[Records supplied]
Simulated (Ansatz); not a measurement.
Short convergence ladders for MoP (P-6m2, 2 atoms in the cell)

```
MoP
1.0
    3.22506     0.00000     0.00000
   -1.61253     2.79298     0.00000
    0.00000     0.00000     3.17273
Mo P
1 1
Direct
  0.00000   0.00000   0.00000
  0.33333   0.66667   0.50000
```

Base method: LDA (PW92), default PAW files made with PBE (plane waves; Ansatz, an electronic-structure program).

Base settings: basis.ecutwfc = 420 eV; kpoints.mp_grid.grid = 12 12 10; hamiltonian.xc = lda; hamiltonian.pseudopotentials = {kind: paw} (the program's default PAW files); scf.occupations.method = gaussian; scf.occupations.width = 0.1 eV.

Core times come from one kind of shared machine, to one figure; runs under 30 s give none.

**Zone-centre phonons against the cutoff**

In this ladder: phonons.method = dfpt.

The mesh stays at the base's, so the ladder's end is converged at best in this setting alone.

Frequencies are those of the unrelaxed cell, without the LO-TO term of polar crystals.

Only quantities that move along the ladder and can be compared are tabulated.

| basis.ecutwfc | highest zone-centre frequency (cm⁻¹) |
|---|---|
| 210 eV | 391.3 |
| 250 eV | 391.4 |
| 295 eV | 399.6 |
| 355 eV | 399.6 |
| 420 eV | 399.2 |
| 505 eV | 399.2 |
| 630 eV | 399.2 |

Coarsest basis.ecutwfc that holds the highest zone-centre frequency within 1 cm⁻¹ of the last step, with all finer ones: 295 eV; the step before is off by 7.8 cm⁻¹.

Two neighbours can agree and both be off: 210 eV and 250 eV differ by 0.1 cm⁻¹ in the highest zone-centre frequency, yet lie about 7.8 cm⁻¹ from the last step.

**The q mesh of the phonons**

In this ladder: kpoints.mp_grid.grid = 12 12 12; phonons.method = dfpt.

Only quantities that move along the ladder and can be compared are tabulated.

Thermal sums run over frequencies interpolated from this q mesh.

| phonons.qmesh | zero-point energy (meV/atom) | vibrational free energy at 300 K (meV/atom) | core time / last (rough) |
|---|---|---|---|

[Work order] The required output is the set of lines from the first line of the data through the line that contains "Base settings: basis.ecutwfc", transcribed exactly.

[Solution]
Simulated (Ansatz); not a measurement.
Short convergence ladders for MoP (P-6m2, 2 atoms in the cell)

```
MoP
1.0
    3.22506     0.00000     0.00000
   -1.61253     2.79298     0.00000
    0.00000     0.00000     3.17273
Mo P
1 1
Direct
  0.00000   0.00000   0.00000
  0.33333   0.66667   0.50000
```

Base method: LDA (PW92), default PAW files made with PBE (plane waves; Ansatz, an electronic-structure program).

Base settings: basis.ecutwfc = 420 eV; kpoints.mp_grid.grid = 12 12 10; hamiltonian.xc = lda; hamiltonian.pseudopotentials = {kind: paw} (the program's default PAW files); scf.occupations.method = gaussian; scf.occupations.width = 0.1 eV.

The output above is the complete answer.